- _Stored data_
* * * * *
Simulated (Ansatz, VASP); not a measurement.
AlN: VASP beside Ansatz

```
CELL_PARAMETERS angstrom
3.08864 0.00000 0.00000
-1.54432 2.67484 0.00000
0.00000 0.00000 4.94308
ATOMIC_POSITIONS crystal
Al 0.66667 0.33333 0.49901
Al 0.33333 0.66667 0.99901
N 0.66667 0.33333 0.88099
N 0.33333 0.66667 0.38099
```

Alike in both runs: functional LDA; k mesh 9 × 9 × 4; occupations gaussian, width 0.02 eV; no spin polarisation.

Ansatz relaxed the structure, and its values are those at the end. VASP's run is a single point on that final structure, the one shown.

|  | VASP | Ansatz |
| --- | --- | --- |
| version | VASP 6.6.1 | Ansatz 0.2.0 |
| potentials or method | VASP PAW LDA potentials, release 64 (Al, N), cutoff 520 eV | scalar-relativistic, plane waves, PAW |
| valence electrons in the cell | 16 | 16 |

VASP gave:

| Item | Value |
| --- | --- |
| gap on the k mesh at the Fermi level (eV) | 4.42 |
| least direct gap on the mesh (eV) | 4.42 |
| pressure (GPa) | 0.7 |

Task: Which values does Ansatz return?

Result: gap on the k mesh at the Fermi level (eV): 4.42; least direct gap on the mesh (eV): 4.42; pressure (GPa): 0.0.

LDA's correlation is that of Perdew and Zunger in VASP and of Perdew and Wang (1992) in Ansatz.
* * * * *

- _Work request_
Only an exact copy of the lines from the beginning of the listing through the line with "Result: gap on", both included, belongs in the answer.

- _Exercise solution_
Simulated (Ansatz, VASP); not a measurement.
AlN: VASP beside Ansatz

```
CELL_PARAMETERS angstrom
3.08864 0.00000 0.00000
-1.54432 2.67484 0.00000
0.00000 0.00000 4.94308
ATOMIC_POSITIONS crystal
Al 0.66667 0.33333 0.49901
Al 0.33333 0.66667 0.99901
N 0.66667 0.33333 0.88099
N 0.33333 0.66667 0.38099
```

Alike in both runs: functional LDA; k mesh 9 × 9 × 4; occupations gaussian, width 0.02 eV; no spin polarisation.

Ansatz relaxed the structure, and its values are those at the end. VASP's run is a single point on that final structure, the one shown.

|  | VASP | Ansatz |
| --- | --- | --- |
| version | VASP 6.6.1 | Ansatz 0.2.0 |
| potentials or method | VASP PAW LDA potentials, release 64 (Al, N), cutoff 520 eV | scalar-relativistic, plane waves, PAW |
| valence electrons in the cell | 16 | 16 |

VASP gave:

| Item | Value |
| --- | --- |
| gap on the k mesh at the Fermi level (eV) | 4.42 |
| least direct gap on the mesh (eV) | 4.42 |
| pressure (GPa) | 0.7 |

Task: Which values does Ansatz return?

Result: gap on the k mesh at the Fermi level (eV): 4.42; least direct gap on the mesh (eV): 4.42; pressure (GPa): 0.0.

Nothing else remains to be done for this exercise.